*** Block opens ***

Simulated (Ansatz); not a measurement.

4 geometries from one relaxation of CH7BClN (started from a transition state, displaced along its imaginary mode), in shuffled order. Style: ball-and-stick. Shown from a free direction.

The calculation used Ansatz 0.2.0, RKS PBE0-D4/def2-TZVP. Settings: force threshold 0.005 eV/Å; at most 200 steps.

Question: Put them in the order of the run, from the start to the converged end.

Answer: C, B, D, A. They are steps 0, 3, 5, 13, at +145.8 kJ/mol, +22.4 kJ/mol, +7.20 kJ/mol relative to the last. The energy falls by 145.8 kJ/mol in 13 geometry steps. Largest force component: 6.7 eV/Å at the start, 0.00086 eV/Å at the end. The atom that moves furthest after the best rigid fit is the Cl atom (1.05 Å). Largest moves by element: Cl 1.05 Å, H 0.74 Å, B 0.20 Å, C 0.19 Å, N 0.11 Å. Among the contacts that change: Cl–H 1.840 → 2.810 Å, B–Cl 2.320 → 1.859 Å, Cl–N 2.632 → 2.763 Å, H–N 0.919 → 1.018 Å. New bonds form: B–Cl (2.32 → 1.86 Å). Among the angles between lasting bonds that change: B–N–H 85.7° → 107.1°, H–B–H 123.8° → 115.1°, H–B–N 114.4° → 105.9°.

*** Block closes ***

Every line in the listing above should be repeated exactly.

Simulated (Ansatz); not a measurement.

4 geometries from one relaxation of CH7BClN (started from a transition state, displaced along its imaginary mode), in shuffled order. Style: ball-and-stick. Shown from a free direction.

The calculation used Ansatz 0.2.0, RKS PBE0-D4/def2-TZVP. Settings: force threshold 0.005 eV/Å; at most 200 steps.

Question: Put them in the order of the run, from the start to the converged end.

Answer: C, B, D, A. They are steps 0, 3, 5, 13, at +145.8 kJ/mol, +22.4 kJ/mol, +7.20 kJ/mol relative to the last. The energy falls by 145.8 kJ/mol in 13 geometry steps. Largest force component: 6.7 eV/Å at the start, 0.00086 eV/Å at the end. The atom that moves furthest after the best rigid fit is the Cl atom (1.05 Å). Largest moves by element: Cl 1.05 Å, H 0.74 Å, B 0.20 Å, C 0.19 Å, N 0.11 Å. Among the contacts that change: Cl–H 1.840 → 2.810 Å, B–Cl 2.320 → 1.859 Å, Cl–N 2.632 → 2.763 Å, H–N 0.919 → 1.018 Å. New bonds form: B–Cl (2.32 → 1.86 Å). Among the angles between lasting bonds that change: B–N–H 85.7° → 107.1°, H–B–H 123.8° → 115.1°, H–B–N 114.4° → 105.9°.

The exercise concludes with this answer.